*GIVEN ENTRIES*:
*** Begin section ***

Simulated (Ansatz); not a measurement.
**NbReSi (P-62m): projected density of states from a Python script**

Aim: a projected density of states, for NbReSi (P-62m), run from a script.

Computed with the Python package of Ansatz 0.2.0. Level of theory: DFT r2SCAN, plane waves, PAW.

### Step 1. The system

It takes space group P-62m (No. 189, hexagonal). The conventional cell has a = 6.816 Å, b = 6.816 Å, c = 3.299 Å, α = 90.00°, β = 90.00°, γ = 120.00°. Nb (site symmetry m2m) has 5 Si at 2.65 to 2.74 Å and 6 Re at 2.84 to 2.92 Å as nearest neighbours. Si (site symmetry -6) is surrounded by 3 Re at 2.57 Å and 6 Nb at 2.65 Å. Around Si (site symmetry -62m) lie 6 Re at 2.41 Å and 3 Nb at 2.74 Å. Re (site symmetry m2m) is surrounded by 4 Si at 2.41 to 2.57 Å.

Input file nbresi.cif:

*** End section ***

*BRIEF*: The full set of records is to be written out once more, word for word.

*YOUR RESPONSE*:
Simulated (Ansatz); not a measurement.
**NbReSi (P-62m): projected density of states from a Python script**

Aim: a projected density of states, for NbReSi (P-62m), run from a script.

Computed with the Python package of Ansatz 0.2.0. Level of theory: DFT r2SCAN, plane waves, PAW.

### Step 1. The system

It takes space group P-62m (No. 189, hexagonal). The conventional cell has a = 6.816 Å, b = 6.816 Å, c = 3.299 Å, α = 90.00°, β = 90.00°, γ = 120.00°. Nb (site symmetry m2m) has 5 Si at 2.65 to 2.74 Å and 6 Re at 2.84 to 2.92 Å as nearest neighbours. Si (site symmetry -6) is surrounded by 3 Re at 2.57 Å and 6 Nb at 2.65 Å. Around Si (site symmetry -62m) lie 6 Re at 2.41 Å and 3 Nb at 2.74 Å. Re (site symmetry m2m) is surrounded by 4 Si at 2.41 to 2.57 Å.

Input file nbresi.cif:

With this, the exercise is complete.